Provided data section start

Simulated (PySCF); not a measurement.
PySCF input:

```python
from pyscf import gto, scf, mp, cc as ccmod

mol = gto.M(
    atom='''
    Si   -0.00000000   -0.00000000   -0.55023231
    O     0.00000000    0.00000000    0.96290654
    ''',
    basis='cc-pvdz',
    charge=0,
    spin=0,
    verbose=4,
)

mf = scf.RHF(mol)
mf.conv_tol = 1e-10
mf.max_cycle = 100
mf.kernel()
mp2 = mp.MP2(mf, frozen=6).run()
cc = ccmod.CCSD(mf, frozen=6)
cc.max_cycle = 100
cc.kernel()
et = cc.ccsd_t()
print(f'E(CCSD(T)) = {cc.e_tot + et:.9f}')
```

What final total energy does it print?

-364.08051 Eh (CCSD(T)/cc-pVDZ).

Provided data section end

*Assignment*
Show the data once more, exactly as it was written.

*Result*
Simulated (PySCF); not a measurement.
PySCF input:

```python
from pyscf import gto, scf, mp, cc as ccmod

mol = gto.M(
    atom='''
    Si   -0.00000000   -0.00000000   -0.55023231
    O     0.00000000    0.00000000    0.96290654
    ''',
    basis='cc-pvdz',
    charge=0,
    spin=0,
    verbose=4,
)

mf = scf.RHF(mol)
mf.conv_tol = 1e-10
mf.max_cycle = 100
mf.kernel()
mp2 = mp.MP2(mf, frozen=6).run()
cc = ccmod.CCSD(mf, frozen=6)
cc.max_cycle = 100
cc.kernel()
et = cc.ccsd_t()
print(f'E(CCSD(T)) = {cc.e_tot + et:.9f}')
```

What final total energy does it print?

-364.08051 Eh (CCSD(T)/cc-pVDZ).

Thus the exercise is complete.